• **DATASET**
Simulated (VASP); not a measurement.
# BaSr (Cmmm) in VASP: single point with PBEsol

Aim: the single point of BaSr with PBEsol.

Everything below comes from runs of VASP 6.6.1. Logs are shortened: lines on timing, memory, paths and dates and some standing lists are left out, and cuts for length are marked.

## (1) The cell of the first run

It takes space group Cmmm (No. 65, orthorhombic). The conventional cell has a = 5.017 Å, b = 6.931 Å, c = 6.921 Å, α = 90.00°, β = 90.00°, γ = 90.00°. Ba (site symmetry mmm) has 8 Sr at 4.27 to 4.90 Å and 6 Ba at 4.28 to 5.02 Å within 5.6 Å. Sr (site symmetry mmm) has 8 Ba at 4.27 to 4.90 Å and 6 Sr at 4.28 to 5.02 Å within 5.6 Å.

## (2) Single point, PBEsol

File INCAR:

• **ASSIGNED TASK**
Set down each line exactly as it appears, starting at the top of the data and ending at the line containing "## (2) Single point, PBEsol", and include no other lines.

• **EXPECTED ANSWER**
Simulated (VASP); not a measurement.
# BaSr (Cmmm) in VASP: single point with PBEsol

Aim: the single point of BaSr with PBEsol.

Everything below comes from runs of VASP 6.6.1. Logs are shortened: lines on timing, memory, paths and dates and some standing lists are left out, and cuts for length are marked.

## (1) The cell of the first run

It takes space group Cmmm (No. 65, orthorhombic). The conventional cell has a = 5.017 Å, b = 6.931 Å, c = 6.921 Å, α = 90.00°, β = 90.00°, γ = 90.00°. Ba (site symmetry mmm) has 8 Sr at 4.27 to 4.90 Å and 6 Ba at 4.28 to 5.02 Å within 5.6 Å. Sr (site symmetry mmm) has 8 Ba at 4.27 to 4.90 Å and 6 Sr at 4.28 to 5.02 Å within 5.6 Å.

## (2) Single point, PBEsol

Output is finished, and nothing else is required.